━━ STORED DATA ━━
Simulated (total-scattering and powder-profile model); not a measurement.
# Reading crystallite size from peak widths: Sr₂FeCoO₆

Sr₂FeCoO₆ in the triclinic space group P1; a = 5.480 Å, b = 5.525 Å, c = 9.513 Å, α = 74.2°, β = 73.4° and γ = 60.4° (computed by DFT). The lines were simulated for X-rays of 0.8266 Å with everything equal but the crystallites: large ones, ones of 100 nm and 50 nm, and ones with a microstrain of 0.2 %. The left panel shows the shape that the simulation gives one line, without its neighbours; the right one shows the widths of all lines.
━━━

Copy the records above exactly, from the first line through the line containing "# Reading crystallite", and include nothing else.

Simulated (total-scattering and powder-profile model); not a measurement.
# Reading crystallite size from peak widths: Sr₂FeCoO₆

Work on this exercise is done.